Material provided

####################

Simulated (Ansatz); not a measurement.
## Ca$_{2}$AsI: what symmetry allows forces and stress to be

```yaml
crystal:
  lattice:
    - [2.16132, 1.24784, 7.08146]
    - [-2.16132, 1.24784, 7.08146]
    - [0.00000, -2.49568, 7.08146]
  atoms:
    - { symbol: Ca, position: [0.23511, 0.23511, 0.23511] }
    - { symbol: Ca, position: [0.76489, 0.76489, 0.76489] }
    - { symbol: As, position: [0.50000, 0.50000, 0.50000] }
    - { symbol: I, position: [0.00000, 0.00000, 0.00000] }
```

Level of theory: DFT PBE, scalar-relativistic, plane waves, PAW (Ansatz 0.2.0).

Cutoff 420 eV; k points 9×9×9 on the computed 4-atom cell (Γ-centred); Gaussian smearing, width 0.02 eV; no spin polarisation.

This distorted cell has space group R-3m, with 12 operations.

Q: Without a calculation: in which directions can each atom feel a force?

####################

Each entry shown above must be retyped word for word.

Simulated (Ansatz); not a measurement.
## Ca$_{2}$AsI: what symmetry allows forces and stress to be

```yaml
crystal:
  lattice:
    - [2.16132, 1.24784, 7.08146]
    - [-2.16132, 1.24784, 7.08146]
    - [0.00000, -2.49568, 7.08146]
  atoms:
    - { symbol: Ca, position: [0.23511, 0.23511, 0.23511] }
    - { symbol: Ca, position: [0.76489, 0.76489, 0.76489] }
    - { symbol: As, position: [0.50000, 0.50000, 0.50000] }
    - { symbol: I, position: [0.00000, 0.00000, 0.00000] }
```

Level of theory: DFT PBE, scalar-relativistic, plane waves, PAW (Ansatz 0.2.0).

Cutoff 420 eV; k points 9×9×9 on the computed 4-atom cell (Γ-centred); Gaussian smearing, width 0.02 eV; no spin polarisation.

This distorted cell has space group R-3m, with 12 operations.

Q: Without a calculation: in which directions can each atom feel a force?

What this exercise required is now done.